**REQUIRED ACTION:** Each entry is to be output as written, so that none is missing.

── DATA TO EXAMINE
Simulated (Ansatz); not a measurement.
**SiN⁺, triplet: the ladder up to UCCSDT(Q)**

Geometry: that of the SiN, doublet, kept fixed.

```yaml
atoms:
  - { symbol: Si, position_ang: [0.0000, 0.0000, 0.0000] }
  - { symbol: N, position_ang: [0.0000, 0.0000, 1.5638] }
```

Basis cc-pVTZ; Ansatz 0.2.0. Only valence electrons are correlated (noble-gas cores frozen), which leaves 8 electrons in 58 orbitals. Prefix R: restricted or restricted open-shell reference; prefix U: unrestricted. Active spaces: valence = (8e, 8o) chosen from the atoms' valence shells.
────

**WRITTEN ANSWER:**
Simulated (Ansatz); not a measurement.
**SiN⁺, triplet: the ladder up to UCCSDT(Q)**

Geometry: that of the SiN, doublet, kept fixed.

```yaml
atoms:
  - { symbol: Si, position_ang: [0.0000, 0.0000, 0.0000] }
  - { symbol: N, position_ang: [0.0000, 0.0000, 1.5638] }
```

Basis cc-pVTZ; Ansatz 0.2.0. Only valence electrons are correlated (noble-gas cores frozen), which leaves 8 electrons in 58 orbitals. Prefix R: restricted or restricted open-shell reference; prefix U: unrestricted. Active spaces: valence = (8e, 8o) chosen from the atoms' valence shells.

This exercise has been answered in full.